::: Source data :::

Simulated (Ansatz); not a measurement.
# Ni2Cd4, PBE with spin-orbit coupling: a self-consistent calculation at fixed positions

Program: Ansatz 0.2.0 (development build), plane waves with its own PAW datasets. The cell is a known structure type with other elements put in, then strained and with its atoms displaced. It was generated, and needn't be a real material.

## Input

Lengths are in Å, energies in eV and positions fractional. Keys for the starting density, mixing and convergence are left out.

:::

» Assigned task:
Reproduce the records exactly, keeping every line.

» Answer area:
Simulated (Ansatz); not a measurement.
# Ni2Cd4, PBE with spin-orbit coupling: a self-consistent calculation at fixed positions

Program: Ansatz 0.2.0 (development build), plane waves with its own PAW datasets. The cell is a known structure type with other elements put in, then strained and with its atoms displaced. It was generated, and needn't be a real material.

## Input

Lengths are in Å, energies in eV and positions fractional. Keys for the starting density, mixing and convergence are left out.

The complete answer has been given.